## [GIVEN ENTRIES]
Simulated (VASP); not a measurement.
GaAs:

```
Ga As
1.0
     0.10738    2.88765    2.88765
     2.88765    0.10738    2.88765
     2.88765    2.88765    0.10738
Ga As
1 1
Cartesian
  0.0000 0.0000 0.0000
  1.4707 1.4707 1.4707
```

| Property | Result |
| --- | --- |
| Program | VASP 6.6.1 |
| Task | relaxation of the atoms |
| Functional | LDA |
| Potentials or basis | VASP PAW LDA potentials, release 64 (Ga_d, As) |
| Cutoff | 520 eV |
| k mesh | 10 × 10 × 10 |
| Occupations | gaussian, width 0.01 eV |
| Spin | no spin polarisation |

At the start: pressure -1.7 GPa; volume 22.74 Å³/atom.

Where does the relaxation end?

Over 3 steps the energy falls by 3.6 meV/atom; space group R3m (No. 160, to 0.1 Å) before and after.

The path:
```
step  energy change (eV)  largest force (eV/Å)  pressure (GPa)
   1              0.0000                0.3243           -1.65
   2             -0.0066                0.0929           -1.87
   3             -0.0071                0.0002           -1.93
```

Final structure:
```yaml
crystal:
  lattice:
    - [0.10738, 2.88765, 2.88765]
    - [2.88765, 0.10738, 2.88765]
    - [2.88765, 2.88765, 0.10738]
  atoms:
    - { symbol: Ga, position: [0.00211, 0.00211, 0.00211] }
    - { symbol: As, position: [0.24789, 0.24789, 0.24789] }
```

## [REQUIRED ACTION]
Word for word, repeat every entry listed above.

## [REPLY]
Simulated (VASP); not a measurement.
GaAs:

```
Ga As
1.0
     0.10738    2.88765    2.88765
     2.88765    0.10738    2.88765
     2.88765    2.88765    0.10738
Ga As
1 1
Cartesian
  0.0000 0.0000 0.0000
  1.4707 1.4707 1.4707
```

| Property | Result |
| --- | --- |
| Program | VASP 6.6.1 |
| Task | relaxation of the atoms |
| Functional | LDA |
| Potentials or basis | VASP PAW LDA potentials, release 64 (Ga_d, As) |
| Cutoff | 520 eV |
| k mesh | 10 × 10 × 10 |
| Occupations | gaussian, width 0.01 eV |
| Spin | no spin polarisation |

At the start: pressure -1.7 GPa; volume 22.74 Å³/atom.

Where does the relaxation end?

Over 3 steps the energy falls by 3.6 meV/atom; space group R3m (No. 160, to 0.1 Å) before and after.

The path:
```
step  energy change (eV)  largest force (eV/Å)  pressure (GPa)
   1              0.0000                0.3243           -1.65
   2             -0.0066                0.0929           -1.87
   3             -0.0071                0.0002           -1.93
```

Final structure:
```yaml
crystal:
  lattice:
    - [0.10738, 2.88765, 2.88765]
    - [2.88765, 0.10738, 2.88765]
    - [2.88765, 2.88765, 0.10738]
  atoms:
    - { symbol: Ga, position: [0.00211, 0.00211, 0.00211] }
    - { symbol: As, position: [0.24789, 0.24789, 0.24789] }
```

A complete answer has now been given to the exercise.